-- Data provided follows --

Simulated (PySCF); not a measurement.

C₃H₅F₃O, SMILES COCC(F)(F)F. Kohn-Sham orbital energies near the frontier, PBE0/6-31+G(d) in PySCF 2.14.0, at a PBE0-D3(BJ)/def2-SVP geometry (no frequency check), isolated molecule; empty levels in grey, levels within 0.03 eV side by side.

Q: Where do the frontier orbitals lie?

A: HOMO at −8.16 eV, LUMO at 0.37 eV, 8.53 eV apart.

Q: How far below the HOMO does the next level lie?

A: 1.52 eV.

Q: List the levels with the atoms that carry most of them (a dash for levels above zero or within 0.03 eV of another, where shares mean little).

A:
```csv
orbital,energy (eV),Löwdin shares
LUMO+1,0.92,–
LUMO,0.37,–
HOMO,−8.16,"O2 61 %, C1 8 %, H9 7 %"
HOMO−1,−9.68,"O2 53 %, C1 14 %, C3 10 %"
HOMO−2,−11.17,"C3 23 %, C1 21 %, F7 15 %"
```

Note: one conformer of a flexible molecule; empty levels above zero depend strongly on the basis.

-- Data provided concluded --

Make an exact transcription of all the records.

*Result*:
Simulated (PySCF); not a measurement.

C₃H₅F₃O, SMILES COCC(F)(F)F. Kohn-Sham orbital energies near the frontier, PBE0/6-31+G(d) in PySCF 2.14.0, at a PBE0-D3(BJ)/def2-SVP geometry (no frequency check), isolated molecule; empty levels in grey, levels within 0.03 eV side by side.

Q: Where do the frontier orbitals lie?

A: HOMO at −8.16 eV, LUMO at 0.37 eV, 8.53 eV apart.

Q: How far below the HOMO does the next level lie?

A: 1.52 eV.

Q: List the levels with the atoms that carry most of them (a dash for levels above zero or within 0.03 eV of another, where shares mean little).

A:
```csv
orbital,energy (eV),Löwdin shares
LUMO+1,0.92,–
LUMO,0.37,–
HOMO,−8.16,"O2 61 %, C1 8 %, H9 7 %"
HOMO−1,−9.68,"O2 53 %, C1 14 %, C3 10 %"
HOMO−2,−11.17,"C3 23 %, C1 21 %, F7 15 %"
```

Note: one conformer of a flexible molecule; empty levels above zero depend strongly on the basis.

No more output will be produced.